Work instruction: What appears from the first line of the records below through the line containing "Å | Re | Im |" must be reproduced verbatim.

Records provided:
┄┄┄┄┄┄┄┄┄┄

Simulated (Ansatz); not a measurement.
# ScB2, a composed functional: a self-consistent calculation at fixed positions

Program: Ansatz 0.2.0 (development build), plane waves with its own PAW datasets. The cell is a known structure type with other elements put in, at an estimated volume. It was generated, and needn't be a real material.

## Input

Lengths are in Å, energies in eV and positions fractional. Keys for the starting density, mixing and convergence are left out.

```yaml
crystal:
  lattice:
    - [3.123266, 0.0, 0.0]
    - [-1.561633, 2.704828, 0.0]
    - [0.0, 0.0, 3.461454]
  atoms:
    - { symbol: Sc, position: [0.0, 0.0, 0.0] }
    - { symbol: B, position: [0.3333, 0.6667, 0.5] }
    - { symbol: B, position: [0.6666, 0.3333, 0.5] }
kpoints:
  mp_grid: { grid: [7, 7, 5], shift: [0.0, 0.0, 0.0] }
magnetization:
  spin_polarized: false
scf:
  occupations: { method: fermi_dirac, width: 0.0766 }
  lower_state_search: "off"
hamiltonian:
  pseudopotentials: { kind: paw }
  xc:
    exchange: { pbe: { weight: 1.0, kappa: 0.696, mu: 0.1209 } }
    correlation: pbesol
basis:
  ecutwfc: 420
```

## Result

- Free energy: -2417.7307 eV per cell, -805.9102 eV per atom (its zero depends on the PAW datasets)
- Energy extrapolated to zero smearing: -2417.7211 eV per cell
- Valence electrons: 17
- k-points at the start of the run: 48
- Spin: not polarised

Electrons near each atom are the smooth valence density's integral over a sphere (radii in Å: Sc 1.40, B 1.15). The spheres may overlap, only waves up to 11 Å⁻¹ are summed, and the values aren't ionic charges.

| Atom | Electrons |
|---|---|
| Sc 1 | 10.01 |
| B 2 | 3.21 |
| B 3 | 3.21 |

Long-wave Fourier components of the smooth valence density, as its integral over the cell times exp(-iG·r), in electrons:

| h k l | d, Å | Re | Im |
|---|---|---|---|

┄┄┄┄┄┄┄┄┄┄

Your response:
Simulated (Ansatz); not a measurement.
# ScB2, a composed functional: a self-consistent calculation at fixed positions

Program: Ansatz 0.2.0 (development build), plane waves with its own PAW datasets. The cell is a known structure type with other elements put in, at an estimated volume. It was generated, and needn't be a real material.

## Input

Lengths are in Å, energies in eV and positions fractional. Keys for the starting density, mixing and convergence are left out.

```yaml
crystal:
  lattice:
    - [3.123266, 0.0, 0.0]
    - [-1.561633, 2.704828, 0.0]
    - [0.0, 0.0, 3.461454]
  atoms:
    - { symbol: Sc, position: [0.0, 0.0, 0.0] }
    - { symbol: B, position: [0.3333, 0.6667, 0.5] }
    - { symbol: B, position: [0.6666, 0.3333, 0.5] }
kpoints:
  mp_grid: { grid: [7, 7, 5], shift: [0.0, 0.0, 0.0] }
magnetization:
  spin_polarized: false
scf:
  occupations: { method: fermi_dirac, width: 0.0766 }
  lower_state_search: "off"
hamiltonian:
  pseudopotentials: { kind: paw }
  xc:
    exchange: { pbe: { weight: 1.0, kappa: 0.696, mu: 0.1209 } }
    correlation: pbesol
basis:
  ecutwfc: 420
```

## Result

- Free energy: -2417.7307 eV per cell, -805.9102 eV per atom (its zero depends on the PAW datasets)
- Energy extrapolated to zero smearing: -2417.7211 eV per cell
- Valence electrons: 17
- k-points at the start of the run: 48
- Spin: not polarised

Electrons near each atom are the smooth valence density's integral over a sphere (radii in Å: Sc 1.40, B 1.15). The spheres may overlap, only waves up to 11 Å⁻¹ are summed, and the values aren't ionic charges.

| Atom | Electrons |
|---|---|
| Sc 1 | 10.01 |
| B 2 | 3.21 |
| B 3 | 3.21 |

Long-wave Fourier components of the smooth valence density, as its integral over the cell times exp(-iG·r), in electrons:

| h k l | d, Å | Re | Im |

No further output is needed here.